_Required action_.
Would you copy out the whole listing exactly as given?

Segment Start: Extracted records

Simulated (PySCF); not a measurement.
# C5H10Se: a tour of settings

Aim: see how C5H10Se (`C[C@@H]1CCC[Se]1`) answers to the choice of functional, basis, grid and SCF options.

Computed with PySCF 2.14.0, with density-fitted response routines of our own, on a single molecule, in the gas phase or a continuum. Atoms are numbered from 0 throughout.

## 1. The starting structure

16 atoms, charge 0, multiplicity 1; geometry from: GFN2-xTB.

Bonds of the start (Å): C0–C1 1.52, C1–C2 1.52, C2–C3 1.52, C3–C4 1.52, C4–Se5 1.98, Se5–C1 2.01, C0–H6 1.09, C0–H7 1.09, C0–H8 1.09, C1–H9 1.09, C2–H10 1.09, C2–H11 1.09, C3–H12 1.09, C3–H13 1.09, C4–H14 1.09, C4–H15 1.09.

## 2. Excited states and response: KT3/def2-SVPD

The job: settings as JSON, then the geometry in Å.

Segment End: Extracted records

_Task result_.
Simulated (PySCF); not a measurement.
# C5H10Se: a tour of settings

Aim: see how C5H10Se (`C[C@@H]1CCC[Se]1`) answers to the choice of functional, basis, grid and SCF options.

Computed with PySCF 2.14.0, with density-fitted response routines of our own, on a single molecule, in the gas phase or a continuum. Atoms are numbered from 0 throughout.

## 1. The starting structure

16 atoms, charge 0, multiplicity 1; geometry from: GFN2-xTB.

Bonds of the start (Å): C0–C1 1.52, C1–C2 1.52, C2–C3 1.52, C3–C4 1.52, C4–Se5 1.98, Se5–C1 2.01, C0–H6 1.09, C0–H7 1.09, C0–H8 1.09, C1–H9 1.09, C2–H10 1.09, C2–H11 1.09, C3–H12 1.09, C3–H13 1.09, C4–H14 1.09, C4–H15 1.09.

## 2. Excited states and response: KT3/def2-SVPD

The job: settings as JSON, then the geometry in Å.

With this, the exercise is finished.